SUPPLIED DATA:
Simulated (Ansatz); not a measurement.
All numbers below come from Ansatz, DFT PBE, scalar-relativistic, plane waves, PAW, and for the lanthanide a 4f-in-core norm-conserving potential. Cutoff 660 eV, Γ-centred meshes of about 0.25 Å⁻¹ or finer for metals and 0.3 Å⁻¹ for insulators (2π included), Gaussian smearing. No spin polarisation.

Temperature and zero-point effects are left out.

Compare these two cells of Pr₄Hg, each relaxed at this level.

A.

REQUIRED ACTION:
Retype each of the records, word for word, with nothing added or dropped.

WRITTEN RESPONSE:
Simulated (Ansatz); not a measurement.
All numbers below come from Ansatz, DFT PBE, scalar-relativistic, plane waves, PAW, and for the lanthanide a 4f-in-core norm-conserving potential. Cutoff 660 eV, Γ-centred meshes of about 0.25 Å⁻¹ or finer for metals and 0.3 Å⁻¹ for insulators (2π included), Gaussian smearing. No spin polarisation.

Temperature and zero-point effects are left out.

Compare these two cells of Pr₄Hg, each relaxed at this level.

A.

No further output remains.